▶ **REQUIREMENT**
Quote every entry word for word.

___ RECORD EXCERPTS

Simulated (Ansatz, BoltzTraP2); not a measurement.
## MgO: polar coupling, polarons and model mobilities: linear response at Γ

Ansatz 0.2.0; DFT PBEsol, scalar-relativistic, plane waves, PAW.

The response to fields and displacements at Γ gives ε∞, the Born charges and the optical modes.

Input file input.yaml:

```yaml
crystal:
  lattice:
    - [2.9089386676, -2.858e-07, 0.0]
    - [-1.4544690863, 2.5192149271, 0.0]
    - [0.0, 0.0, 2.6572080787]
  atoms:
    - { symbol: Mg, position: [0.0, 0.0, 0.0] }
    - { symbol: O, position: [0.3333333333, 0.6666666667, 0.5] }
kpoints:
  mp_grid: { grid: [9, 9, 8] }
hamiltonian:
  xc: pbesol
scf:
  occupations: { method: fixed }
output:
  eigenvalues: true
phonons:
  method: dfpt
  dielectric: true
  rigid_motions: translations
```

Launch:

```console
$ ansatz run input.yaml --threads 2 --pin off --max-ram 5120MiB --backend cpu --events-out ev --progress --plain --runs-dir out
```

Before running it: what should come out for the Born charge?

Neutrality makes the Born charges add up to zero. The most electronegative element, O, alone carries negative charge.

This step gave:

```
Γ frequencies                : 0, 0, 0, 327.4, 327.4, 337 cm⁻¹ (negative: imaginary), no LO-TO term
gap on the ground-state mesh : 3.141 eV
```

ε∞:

______

▶ **EXERCISE ANSWER**
Simulated (Ansatz, BoltzTraP2); not a measurement.
## MgO: polar coupling, polarons and model mobilities: linear response at Γ

Ansatz 0.2.0; DFT PBEsol, scalar-relativistic, plane waves, PAW.

The response to fields and displacements at Γ gives ε∞, the Born charges and the optical modes.

Input file input.yaml:

```yaml
crystal:
  lattice:
    - [2.9089386676, -2.858e-07, 0.0]
    - [-1.4544690863, 2.5192149271, 0.0]
    - [0.0, 0.0, 2.6572080787]
  atoms:
    - { symbol: Mg, position: [0.0, 0.0, 0.0] }
    - { symbol: O, position: [0.3333333333, 0.6666666667, 0.5] }
kpoints:
  mp_grid: { grid: [9, 9, 8] }
hamiltonian:
  xc: pbesol
scf:
  occupations: { method: fixed }
output:
  eigenvalues: true
phonons:
  method: dfpt
  dielectric: true
  rigid_motions: translations
```

Launch:

```console
$ ansatz run input.yaml --threads 2 --pin off --max-ram 5120MiB --backend cpu --events-out ev --progress --plain --runs-dir out
```

Before running it: what should come out for the Born charge?

Neutrality makes the Born charges add up to zero. The most electronegative element, O, alone carries negative charge.

This step gave:

```
Γ frequencies                : 0, 0, 0, 327.4, 327.4, 337 cm⁻¹ (negative: imaginary), no LO-TO term
gap on the ground-state mesh : 3.141 eV
```

ε∞:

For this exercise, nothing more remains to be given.